— Available data —
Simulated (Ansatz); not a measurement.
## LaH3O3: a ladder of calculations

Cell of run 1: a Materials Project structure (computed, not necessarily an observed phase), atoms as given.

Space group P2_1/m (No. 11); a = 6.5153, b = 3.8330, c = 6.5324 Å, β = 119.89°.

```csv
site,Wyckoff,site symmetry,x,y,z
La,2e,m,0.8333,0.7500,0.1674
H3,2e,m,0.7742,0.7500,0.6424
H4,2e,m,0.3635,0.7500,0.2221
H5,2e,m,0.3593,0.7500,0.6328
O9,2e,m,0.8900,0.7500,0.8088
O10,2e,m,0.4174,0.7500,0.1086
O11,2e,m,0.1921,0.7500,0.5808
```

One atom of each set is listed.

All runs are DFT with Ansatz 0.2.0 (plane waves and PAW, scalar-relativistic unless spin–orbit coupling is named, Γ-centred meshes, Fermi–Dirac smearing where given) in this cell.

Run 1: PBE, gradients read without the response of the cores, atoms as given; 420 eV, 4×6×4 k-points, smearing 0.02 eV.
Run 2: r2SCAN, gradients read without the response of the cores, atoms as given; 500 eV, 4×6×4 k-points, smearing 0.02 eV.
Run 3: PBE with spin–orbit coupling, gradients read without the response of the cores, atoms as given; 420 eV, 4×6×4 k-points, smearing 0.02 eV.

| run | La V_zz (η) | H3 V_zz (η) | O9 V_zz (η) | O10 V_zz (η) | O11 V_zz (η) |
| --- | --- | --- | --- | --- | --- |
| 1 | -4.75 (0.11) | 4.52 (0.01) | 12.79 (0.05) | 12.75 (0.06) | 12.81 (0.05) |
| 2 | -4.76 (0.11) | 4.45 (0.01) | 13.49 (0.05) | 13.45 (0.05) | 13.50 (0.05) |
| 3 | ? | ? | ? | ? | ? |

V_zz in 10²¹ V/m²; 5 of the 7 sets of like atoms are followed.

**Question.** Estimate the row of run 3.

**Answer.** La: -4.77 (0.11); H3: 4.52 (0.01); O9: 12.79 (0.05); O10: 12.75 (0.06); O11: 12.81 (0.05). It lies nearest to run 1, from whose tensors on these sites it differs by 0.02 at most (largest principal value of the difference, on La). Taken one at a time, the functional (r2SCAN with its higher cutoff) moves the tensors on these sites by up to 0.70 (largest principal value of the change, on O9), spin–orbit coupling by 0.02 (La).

— Work task —
Reproduce the entries exactly, starting at their first line and stopping after the line with "One atom of each set is listed.".

— Task solution —
Simulated (Ansatz); not a measurement.
## LaH3O3: a ladder of calculations

Cell of run 1: a Materials Project structure (computed, not necessarily an observed phase), atoms as given.

Space group P2_1/m (No. 11); a = 6.5153, b = 3.8330, c = 6.5324 Å, β = 119.89°.

```csv
site,Wyckoff,site symmetry,x,y,z
La,2e,m,0.8333,0.7500,0.1674
H3,2e,m,0.7742,0.7500,0.6424
H4,2e,m,0.3635,0.7500,0.2221
H5,2e,m,0.3593,0.7500,0.6328
O9,2e,m,0.8900,0.7500,0.8088
O10,2e,m,0.4174,0.7500,0.1086
O11,2e,m,0.1921,0.7500,0.5808
```

One atom of each set is listed.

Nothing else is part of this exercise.